Activity –
Every line below should be repeated exactly as written.

Supplied material –
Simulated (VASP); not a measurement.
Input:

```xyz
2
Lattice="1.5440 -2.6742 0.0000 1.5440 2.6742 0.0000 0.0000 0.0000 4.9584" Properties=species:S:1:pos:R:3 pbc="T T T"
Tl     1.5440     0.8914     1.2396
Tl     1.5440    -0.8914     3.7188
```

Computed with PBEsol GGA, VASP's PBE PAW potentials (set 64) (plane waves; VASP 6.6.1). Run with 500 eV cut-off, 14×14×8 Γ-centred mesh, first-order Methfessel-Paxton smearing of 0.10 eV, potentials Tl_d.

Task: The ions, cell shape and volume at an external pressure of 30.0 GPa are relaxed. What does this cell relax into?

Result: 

Answer area –
Simulated (VASP); not a measurement.
Input:

```xyz
2
Lattice="1.5440 -2.6742 0.0000 1.5440 2.6742 0.0000 0.0000 0.0000 4.9584" Properties=species:S:1:pos:R:3 pbc="T T T"
Tl     1.5440     0.8914     1.2396
Tl     1.5440    -0.8914     3.7188
```

Computed with PBEsol GGA, VASP's PBE PAW potentials (set 64) (plane waves; VASP 6.6.1). Run with 500 eV cut-off, 14×14×8 Γ-centred mesh, first-order Methfessel-Paxton smearing of 0.10 eV, potentials Tl_d.

Task: The ions, cell shape and volume at an external pressure of 30.0 GPa are relaxed. What does this cell relax into?

Result: 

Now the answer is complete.